■ MATERIAL SUPPLIED ■
◆ ◆ ◆ ◆

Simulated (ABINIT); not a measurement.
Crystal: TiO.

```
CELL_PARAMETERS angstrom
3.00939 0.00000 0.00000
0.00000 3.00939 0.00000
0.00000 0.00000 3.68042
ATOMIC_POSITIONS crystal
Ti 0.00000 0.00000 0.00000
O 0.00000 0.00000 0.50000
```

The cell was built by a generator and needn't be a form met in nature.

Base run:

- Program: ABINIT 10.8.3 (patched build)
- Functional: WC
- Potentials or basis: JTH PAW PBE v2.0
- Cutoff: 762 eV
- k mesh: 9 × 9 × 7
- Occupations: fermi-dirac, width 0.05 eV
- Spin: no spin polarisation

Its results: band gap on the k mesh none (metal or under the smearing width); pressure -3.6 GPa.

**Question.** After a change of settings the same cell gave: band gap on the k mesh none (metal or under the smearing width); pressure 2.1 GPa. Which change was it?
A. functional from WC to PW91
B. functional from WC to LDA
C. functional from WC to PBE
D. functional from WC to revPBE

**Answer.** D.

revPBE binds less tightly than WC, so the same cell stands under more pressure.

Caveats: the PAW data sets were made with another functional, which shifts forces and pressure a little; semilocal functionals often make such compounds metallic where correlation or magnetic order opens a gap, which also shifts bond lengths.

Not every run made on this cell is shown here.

◆ ◆ ◆ ◆

■ ASSIGNMENT ■
Out of the entries above, write out only the lines between the line holding "- Cutoff: 762 eV" and the line holding "Caveats: the PAW", inclusive, each exactly as given.

■ YOUR RESPONSE ■
- Cutoff: 762 eV
- k mesh: 9 × 9 × 7
- Occupations: fermi-dirac, width 0.05 eV
- Spin: no spin polarisation

Its results: band gap on the k mesh none (metal or under the smearing width); pressure -3.6 GPa.

**Question.** After a change of settings the same cell gave: band gap on the k mesh none (metal or under the smearing width); pressure 2.1 GPa. Which change was it?
A. functional from WC to PW91
B. functional from WC to LDA
C. functional from WC to PBE
D. functional from WC to revPBE

**Answer.** D.

revPBE binds less tightly than WC, so the same cell stands under more pressure.

Caveats: the PAW data sets were made with another functional, which shifts forces and pressure a little; semilocal functionals often make such compounds metallic where correlation or magnetic order opens a gap, which also shifts bond lengths.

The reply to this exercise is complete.